**Excerpted records:**
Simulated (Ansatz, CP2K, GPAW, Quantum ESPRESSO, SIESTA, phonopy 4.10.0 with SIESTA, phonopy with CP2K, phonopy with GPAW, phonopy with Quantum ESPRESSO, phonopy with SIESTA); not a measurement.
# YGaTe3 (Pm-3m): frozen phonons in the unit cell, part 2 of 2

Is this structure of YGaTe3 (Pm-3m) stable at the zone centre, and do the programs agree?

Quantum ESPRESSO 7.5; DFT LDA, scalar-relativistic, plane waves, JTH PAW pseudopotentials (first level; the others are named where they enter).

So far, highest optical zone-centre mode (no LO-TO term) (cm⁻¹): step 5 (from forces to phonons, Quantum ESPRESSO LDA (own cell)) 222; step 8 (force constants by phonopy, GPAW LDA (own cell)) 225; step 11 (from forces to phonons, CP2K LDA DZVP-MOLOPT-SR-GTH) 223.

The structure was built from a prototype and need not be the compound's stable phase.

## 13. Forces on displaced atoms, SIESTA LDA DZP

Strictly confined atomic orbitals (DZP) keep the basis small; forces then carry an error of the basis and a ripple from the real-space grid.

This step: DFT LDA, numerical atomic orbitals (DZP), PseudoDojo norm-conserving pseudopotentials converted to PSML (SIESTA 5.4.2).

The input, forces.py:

**Required action:**
Find "The structure was" in the entries above and copy that whole line exactly, then each line after it through the line that contains "This step: DFT".

**Answer area:**
The structure was built from a prototype and need not be the compound's stable phase.

## 13. Forces on displaced atoms, SIESTA LDA DZP

Strictly confined atomic orbitals (DZP) keep the basis small; forces then carry an error of the basis and a ripple from the real-space grid.

This step: DFT LDA, numerical atomic orbitals (DZP), PseudoDojo norm-conserving pseudopotentials converted to PSML (SIESTA 5.4.2).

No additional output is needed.